▶ _Data supplied_:
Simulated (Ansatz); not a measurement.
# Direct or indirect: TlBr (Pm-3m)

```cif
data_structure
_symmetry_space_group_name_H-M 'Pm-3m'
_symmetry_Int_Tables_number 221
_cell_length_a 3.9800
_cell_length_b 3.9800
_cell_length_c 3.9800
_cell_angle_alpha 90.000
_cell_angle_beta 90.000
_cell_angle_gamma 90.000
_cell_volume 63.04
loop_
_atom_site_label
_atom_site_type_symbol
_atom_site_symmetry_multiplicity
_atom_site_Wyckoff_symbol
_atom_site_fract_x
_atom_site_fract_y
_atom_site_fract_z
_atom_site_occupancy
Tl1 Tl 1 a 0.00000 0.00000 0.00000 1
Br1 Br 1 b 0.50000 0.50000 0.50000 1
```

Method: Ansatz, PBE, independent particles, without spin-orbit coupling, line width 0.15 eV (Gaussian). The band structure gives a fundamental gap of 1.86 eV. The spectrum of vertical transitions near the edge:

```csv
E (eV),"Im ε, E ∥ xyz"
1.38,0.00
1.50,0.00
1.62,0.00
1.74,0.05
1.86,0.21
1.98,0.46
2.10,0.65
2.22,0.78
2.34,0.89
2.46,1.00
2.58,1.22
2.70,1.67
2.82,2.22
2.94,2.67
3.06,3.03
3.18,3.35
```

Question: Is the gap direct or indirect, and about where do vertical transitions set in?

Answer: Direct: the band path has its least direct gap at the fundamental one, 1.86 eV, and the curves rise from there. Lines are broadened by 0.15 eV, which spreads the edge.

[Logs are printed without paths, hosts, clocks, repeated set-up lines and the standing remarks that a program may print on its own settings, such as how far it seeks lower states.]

▶ _Brief_: Of the entries above, transcribe exactly those lines that fall between the line containing "# Direct or indirect: TlBr (Pm-3m)" and the line containing "Question: Is the", together with those two lines.

▶ _Answer section_:
# Direct or indirect: TlBr (Pm-3m)

```cif
data_structure
_symmetry_space_group_name_H-M 'Pm-3m'
_symmetry_Int_Tables_number 221
_cell_length_a 3.9800
_cell_length_b 3.9800
_cell_length_c 3.9800
_cell_angle_alpha 90.000
_cell_angle_beta 90.000
_cell_angle_gamma 90.000
_cell_volume 63.04
loop_
_atom_site_label
_atom_site_type_symbol
_atom_site_symmetry_multiplicity
_atom_site_Wyckoff_symbol
_atom_site_fract_x
_atom_site_fract_y
_atom_site_fract_z
_atom_site_occupancy
Tl1 Tl 1 a 0.00000 0.00000 0.00000 1
Br1 Br 1 b 0.50000 0.50000 0.50000 1
```

Method: Ansatz, PBE, independent particles, without spin-orbit coupling, line width 0.15 eV (Gaussian). The band structure gives a fundamental gap of 1.86 eV. The spectrum of vertical transitions near the edge:

```csv
E (eV),"Im ε, E ∥ xyz"
1.38,0.00
1.50,0.00
1.62,0.00
1.74,0.05
1.86,0.21
1.98,0.46
2.10,0.65
2.22,0.78
2.34,0.89
2.46,1.00
2.58,1.22
2.70,1.67
2.82,2.22
2.94,2.67
3.06,3.03
3.18,3.35
```

Question: Is the gap direct or indirect, and about where do vertical transitions set in?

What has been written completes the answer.